[Start of Attachment]
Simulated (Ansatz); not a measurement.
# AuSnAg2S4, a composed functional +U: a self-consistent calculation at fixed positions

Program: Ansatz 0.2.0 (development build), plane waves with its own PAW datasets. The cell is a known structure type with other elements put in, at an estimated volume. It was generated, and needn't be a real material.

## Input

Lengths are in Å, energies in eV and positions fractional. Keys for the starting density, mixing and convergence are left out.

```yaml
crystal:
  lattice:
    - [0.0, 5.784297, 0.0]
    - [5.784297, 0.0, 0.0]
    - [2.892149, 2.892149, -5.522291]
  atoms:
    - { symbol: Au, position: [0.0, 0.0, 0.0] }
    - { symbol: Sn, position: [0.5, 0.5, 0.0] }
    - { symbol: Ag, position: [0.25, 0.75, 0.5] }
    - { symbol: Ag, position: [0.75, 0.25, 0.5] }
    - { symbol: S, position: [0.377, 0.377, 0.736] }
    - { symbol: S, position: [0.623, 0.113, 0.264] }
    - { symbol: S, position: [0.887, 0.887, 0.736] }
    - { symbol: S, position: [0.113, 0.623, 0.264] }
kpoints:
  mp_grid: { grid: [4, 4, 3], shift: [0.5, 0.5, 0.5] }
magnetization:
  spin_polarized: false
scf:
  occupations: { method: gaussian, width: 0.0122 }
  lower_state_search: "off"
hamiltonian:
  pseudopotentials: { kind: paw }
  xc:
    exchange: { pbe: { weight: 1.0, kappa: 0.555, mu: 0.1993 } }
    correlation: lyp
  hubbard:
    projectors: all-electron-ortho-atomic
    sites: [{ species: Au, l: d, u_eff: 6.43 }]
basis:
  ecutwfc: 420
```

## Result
[End of Attachment]

**ACTIVITY:** Could you copy every record above exactly as it stands?

**EXERCISE ANSWER:**
Simulated (Ansatz); not a measurement.
# AuSnAg2S4, a composed functional +U: a self-consistent calculation at fixed positions

Program: Ansatz 0.2.0 (development build), plane waves with its own PAW datasets. The cell is a known structure type with other elements put in, at an estimated volume. It was generated, and needn't be a real material.

## Input

Lengths are in Å, energies in eV and positions fractional. Keys for the starting density, mixing and convergence are left out.

```yaml
crystal:
  lattice:
    - [0.0, 5.784297, 0.0]
    - [5.784297, 0.0, 0.0]
    - [2.892149, 2.892149, -5.522291]
  atoms:
    - { symbol: Au, position: [0.0, 0.0, 0.0] }
    - { symbol: Sn, position: [0.5, 0.5, 0.0] }
    - { symbol: Ag, position: [0.25, 0.75, 0.5] }
    - { symbol: Ag, position: [0.75, 0.25, 0.5] }
    - { symbol: S, position: [0.377, 0.377, 0.736] }
    - { symbol: S, position: [0.623, 0.113, 0.264] }
    - { symbol: S, position: [0.887, 0.887, 0.736] }
    - { symbol: S, position: [0.113, 0.623, 0.264] }
kpoints:
  mp_grid: { grid: [4, 4, 3], shift: [0.5, 0.5, 0.5] }
magnetization:
  spin_polarized: false
scf:
  occupations: { method: gaussian, width: 0.0122 }
  lower_state_search: "off"
hamiltonian:
  pseudopotentials: { kind: paw }
  xc:
    exchange: { pbe: { weight: 1.0, kappa: 0.555, mu: 0.1993 } }
    correlation: lyp
  hubbard:
    projectors: all-electron-ortho-atomic
    sites: [{ species: Au, l: d, u_eff: 6.43 }]
basis:
  ecutwfc: 420
```

## Result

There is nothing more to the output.